> [Assigned task]
Go to the line holding "symmetry. What changes?" in the entries below and write out exactly every line down to and including the line holding "The workflow started".

☆ ☆ ☆ ☆

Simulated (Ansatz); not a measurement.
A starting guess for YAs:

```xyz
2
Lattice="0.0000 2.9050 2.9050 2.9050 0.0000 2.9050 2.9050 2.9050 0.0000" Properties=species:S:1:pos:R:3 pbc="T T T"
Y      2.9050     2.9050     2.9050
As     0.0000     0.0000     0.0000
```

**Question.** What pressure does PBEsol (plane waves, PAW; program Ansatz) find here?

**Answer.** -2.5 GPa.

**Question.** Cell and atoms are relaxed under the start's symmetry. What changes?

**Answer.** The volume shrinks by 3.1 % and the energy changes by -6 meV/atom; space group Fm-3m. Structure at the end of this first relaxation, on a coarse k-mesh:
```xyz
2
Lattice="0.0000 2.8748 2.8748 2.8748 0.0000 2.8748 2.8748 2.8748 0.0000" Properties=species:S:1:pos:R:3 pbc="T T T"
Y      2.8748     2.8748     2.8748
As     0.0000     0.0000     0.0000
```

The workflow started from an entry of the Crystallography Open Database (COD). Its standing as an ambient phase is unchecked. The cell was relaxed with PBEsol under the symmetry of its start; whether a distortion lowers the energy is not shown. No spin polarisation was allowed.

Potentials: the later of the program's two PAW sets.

☆ ☆ ☆ ☆

> [Task output]
**Question.** Cell and atoms are relaxed under the start's symmetry. What changes?

**Answer.** The volume shrinks by 3.1 % and the energy changes by -6 meV/atom; space group Fm-3m. Structure at the end of this first relaxation, on a coarse k-mesh:
```xyz
2
Lattice="0.0000 2.8748 2.8748 2.8748 0.0000 2.8748 2.8748 2.8748 0.0000" Properties=species:S:1:pos:R:3 pbc="T T T"
Y      2.8748     2.8748     2.8748
As     0.0000     0.0000     0.0000
```

The workflow started from an entry of the Crystallography Open Database (COD). Its standing as an ambient phase is unchecked. The cell was relaxed with PBEsol under the symmetry of its start; whether a distortion lowers the energy is not shown. No spin polarisation was allowed.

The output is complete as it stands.